------ Given information ------
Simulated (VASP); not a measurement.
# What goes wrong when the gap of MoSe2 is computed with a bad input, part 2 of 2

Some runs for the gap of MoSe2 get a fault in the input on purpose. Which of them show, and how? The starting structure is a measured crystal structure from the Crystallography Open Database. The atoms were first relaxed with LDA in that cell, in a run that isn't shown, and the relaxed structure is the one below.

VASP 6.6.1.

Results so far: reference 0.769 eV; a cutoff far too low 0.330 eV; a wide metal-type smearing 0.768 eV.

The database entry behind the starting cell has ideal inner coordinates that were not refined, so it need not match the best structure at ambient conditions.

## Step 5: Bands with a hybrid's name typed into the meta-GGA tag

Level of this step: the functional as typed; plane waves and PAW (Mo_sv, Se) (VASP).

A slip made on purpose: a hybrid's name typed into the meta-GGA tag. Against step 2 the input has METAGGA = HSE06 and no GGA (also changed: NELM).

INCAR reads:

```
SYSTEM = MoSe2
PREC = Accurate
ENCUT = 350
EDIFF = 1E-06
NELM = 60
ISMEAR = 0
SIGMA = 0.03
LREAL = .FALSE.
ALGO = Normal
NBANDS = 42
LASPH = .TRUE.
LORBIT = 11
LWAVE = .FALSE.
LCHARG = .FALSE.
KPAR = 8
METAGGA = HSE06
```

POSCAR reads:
------

* _Work request_
Give the lines again, exactly as they stand, from the beginning of the data through the line with "# What goes".

* _Task answer_
Simulated (VASP); not a measurement.
# What goes wrong when the gap of MoSe2 is computed with a bad input, part 2 of 2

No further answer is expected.